## Entries shown
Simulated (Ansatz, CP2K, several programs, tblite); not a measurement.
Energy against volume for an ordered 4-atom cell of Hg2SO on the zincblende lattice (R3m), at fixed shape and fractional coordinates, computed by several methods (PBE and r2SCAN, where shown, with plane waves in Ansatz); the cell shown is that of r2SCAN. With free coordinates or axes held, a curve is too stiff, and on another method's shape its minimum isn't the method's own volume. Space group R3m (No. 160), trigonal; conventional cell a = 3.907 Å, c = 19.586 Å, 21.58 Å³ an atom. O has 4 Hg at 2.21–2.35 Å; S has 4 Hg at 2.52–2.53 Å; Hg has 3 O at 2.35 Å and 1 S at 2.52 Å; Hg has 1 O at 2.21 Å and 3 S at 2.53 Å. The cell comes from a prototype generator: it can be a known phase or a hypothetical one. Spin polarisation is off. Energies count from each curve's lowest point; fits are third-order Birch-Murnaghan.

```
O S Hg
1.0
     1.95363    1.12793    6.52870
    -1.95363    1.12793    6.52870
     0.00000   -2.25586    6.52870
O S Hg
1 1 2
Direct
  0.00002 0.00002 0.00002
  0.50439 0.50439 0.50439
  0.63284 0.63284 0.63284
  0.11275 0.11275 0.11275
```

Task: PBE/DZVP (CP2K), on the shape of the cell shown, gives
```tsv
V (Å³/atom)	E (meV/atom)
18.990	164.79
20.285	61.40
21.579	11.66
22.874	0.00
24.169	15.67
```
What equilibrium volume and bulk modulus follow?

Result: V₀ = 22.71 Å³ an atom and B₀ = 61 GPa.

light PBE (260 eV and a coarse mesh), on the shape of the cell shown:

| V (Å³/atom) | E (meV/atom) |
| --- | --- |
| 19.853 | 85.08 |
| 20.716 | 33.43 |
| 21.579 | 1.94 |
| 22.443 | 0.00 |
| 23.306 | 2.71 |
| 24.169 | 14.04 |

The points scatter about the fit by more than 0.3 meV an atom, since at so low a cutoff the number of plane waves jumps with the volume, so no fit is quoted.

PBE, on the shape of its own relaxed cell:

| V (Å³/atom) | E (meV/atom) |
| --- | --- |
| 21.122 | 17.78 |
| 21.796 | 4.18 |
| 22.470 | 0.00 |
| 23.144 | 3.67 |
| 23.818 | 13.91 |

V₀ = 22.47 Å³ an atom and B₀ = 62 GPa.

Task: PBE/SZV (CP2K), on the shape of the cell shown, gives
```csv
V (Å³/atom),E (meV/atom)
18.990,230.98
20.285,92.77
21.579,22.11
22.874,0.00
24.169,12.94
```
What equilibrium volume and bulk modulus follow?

## Work order
An exact repetition of the material above is required, from its first line through the line holding "23.306 | 2.71 |", with nothing added.

## Response box
Simulated (Ansatz, CP2K, several programs, tblite); not a measurement.
Energy against volume for an ordered 4-atom cell of Hg2SO on the zincblende lattice (R3m), at fixed shape and fractional coordinates, computed by several methods (PBE and r2SCAN, where shown, with plane waves in Ansatz); the cell shown is that of r2SCAN. With free coordinates or axes held, a curve is too stiff, and on another method's shape its minimum isn't the method's own volume. Space group R3m (No. 160), trigonal; conventional cell a = 3.907 Å, c = 19.586 Å, 21.58 Å³ an atom. O has 4 Hg at 2.21–2.35 Å; S has 4 Hg at 2.52–2.53 Å; Hg has 3 O at 2.35 Å and 1 S at 2.52 Å; Hg has 1 O at 2.21 Å and 3 S at 2.53 Å. The cell comes from a prototype generator: it can be a known phase or a hypothetical one. Spin polarisation is off. Energies count from each curve's lowest point; fits are third-order Birch-Murnaghan.

```
O S Hg
1.0
     1.95363    1.12793    6.52870
    -1.95363    1.12793    6.52870
     0.00000   -2.25586    6.52870
O S Hg
1 1 2
Direct
  0.00002 0.00002 0.00002
  0.50439 0.50439 0.50439
  0.63284 0.63284 0.63284
  0.11275 0.11275 0.11275
```

Task: PBE/DZVP (CP2K), on the shape of the cell shown, gives
```tsv
V (Å³/atom)	E (meV/atom)
18.990	164.79
20.285	61.40
21.579	11.66
22.874	0.00
24.169	15.67
```
What equilibrium volume and bulk modulus follow?

Result: V₀ = 22.71 Å³ an atom and B₀ = 61 GPa.

light PBE (260 eV and a coarse mesh), on the shape of the cell shown:

| V (Å³/atom) | E (meV/atom) |
| --- | --- |
| 19.853 | 85.08 |
| 20.716 | 33.43 |
| 21.579 | 1.94 |
| 22.443 | 0.00 |
| 23.306 | 2.71 |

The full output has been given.